━━━━━ Record set ━━━━━
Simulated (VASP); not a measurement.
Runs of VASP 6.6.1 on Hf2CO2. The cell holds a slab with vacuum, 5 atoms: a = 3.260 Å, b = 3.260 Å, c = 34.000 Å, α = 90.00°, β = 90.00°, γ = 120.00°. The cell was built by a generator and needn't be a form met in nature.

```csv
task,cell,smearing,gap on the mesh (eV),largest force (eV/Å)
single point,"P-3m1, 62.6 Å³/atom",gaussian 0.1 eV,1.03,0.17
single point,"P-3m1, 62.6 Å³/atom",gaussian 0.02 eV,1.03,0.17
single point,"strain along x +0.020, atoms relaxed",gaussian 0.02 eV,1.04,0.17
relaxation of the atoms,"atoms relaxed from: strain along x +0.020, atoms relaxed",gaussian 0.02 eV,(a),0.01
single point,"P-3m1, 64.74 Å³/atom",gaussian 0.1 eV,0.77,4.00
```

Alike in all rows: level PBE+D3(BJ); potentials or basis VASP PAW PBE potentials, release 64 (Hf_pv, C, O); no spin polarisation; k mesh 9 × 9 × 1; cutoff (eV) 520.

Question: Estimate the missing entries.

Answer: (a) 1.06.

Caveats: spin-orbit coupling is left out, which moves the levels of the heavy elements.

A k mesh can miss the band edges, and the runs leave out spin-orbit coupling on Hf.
━━━━━

Required action | A verbatim reproduction of all the records above is the expected answer.

Worked solution |
Simulated (VASP); not a measurement.
Runs of VASP 6.6.1 on Hf2CO2. The cell holds a slab with vacuum, 5 atoms: a = 3.260 Å, b = 3.260 Å, c = 34.000 Å, α = 90.00°, β = 90.00°, γ = 120.00°. The cell was built by a generator and needn't be a form met in nature.

```csv
task,cell,smearing,gap on the mesh (eV),largest force (eV/Å)
single point,"P-3m1, 62.6 Å³/atom",gaussian 0.1 eV,1.03,0.17
single point,"P-3m1, 62.6 Å³/atom",gaussian 0.02 eV,1.03,0.17
single point,"strain along x +0.020, atoms relaxed",gaussian 0.02 eV,1.04,0.17
relaxation of the atoms,"atoms relaxed from: strain along x +0.020, atoms relaxed",gaussian 0.02 eV,(a),0.01
single point,"P-3m1, 64.74 Å³/atom",gaussian 0.1 eV,0.77,4.00
```

Alike in all rows: level PBE+D3(BJ); potentials or basis VASP PAW PBE potentials, release 64 (Hf_pv, C, O); no spin polarisation; k mesh 9 × 9 × 1; cutoff (eV) 520.

Question: Estimate the missing entries.

Answer: (a) 1.06.

Caveats: spin-orbit coupling is left out, which moves the levels of the heavy elements.

A k mesh can miss the band edges, and the runs leave out spin-orbit coupling on Hf.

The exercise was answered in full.